▸ **MATERIAL SHOWN**
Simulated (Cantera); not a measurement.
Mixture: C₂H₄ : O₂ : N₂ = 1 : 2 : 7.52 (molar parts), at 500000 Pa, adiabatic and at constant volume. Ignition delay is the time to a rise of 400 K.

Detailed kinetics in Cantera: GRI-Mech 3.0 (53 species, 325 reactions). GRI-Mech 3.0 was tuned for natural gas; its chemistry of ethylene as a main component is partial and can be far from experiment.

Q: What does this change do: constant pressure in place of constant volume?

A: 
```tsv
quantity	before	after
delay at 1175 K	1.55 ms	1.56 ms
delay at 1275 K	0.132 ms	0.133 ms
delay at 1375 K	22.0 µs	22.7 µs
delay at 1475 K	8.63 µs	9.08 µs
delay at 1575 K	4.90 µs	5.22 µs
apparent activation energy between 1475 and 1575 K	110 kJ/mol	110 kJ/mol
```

▸ **WORK REQUEST**
Look above for the line that contains "Mixture: C₂H₄ : O₂". Starting there, transcribe every line exactly until you have copied the line that contains "Detailed kinetics in".

▸ **YOUR RESPONSE**
Mixture: C₂H₄ : O₂ : N₂ = 1 : 2 : 7.52 (molar parts), at 500000 Pa, adiabatic and at constant volume. Ignition delay is the time to a rise of 400 K.

Detailed kinetics in Cantera: GRI-Mech 3.0 (53 species, 325 reactions). GRI-Mech 3.0 was tuned for natural gas; its chemistry of ethylene as a main component is partial and can be far from experiment.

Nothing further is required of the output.